**DATA EXCERPTS**
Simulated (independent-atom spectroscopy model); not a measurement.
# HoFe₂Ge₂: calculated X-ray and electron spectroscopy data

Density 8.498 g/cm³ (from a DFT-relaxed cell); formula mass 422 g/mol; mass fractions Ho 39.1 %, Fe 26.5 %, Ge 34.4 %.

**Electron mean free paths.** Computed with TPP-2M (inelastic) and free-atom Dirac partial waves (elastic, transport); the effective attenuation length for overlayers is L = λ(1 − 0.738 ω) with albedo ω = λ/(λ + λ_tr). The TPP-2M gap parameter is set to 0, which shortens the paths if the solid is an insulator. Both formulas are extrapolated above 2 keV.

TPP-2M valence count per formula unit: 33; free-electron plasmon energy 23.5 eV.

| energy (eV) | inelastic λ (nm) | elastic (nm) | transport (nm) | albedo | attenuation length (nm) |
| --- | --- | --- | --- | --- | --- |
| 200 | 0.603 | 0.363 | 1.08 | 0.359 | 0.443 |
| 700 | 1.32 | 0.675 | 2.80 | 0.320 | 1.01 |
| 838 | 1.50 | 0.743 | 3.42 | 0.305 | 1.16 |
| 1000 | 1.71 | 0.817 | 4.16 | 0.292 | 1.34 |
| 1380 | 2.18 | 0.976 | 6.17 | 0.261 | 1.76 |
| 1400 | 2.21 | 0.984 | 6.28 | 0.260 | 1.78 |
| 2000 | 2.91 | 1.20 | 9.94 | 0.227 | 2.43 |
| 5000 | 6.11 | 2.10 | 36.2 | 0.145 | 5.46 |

**ACTIVITY**
Please give an exact restatement of only the lines from the beginning of the material above to the line with "above 2 keV.", inclusive.

**TASK ANSWER**
Simulated (independent-atom spectroscopy model); not a measurement.
# HoFe₂Ge₂: calculated X-ray and electron spectroscopy data

Density 8.498 g/cm³ (from a DFT-relaxed cell); formula mass 422 g/mol; mass fractions Ho 39.1 %, Fe 26.5 %, Ge 34.4 %.

**Electron mean free paths.** Computed with TPP-2M (inelastic) and free-atom Dirac partial waves (elastic, transport); the effective attenuation length for overlayers is L = λ(1 − 0.738 ω) with albedo ω = λ/(λ + λ_tr). The TPP-2M gap parameter is set to 0, which shortens the paths if the solid is an insulator. Both formulas are extrapolated above 2 keV.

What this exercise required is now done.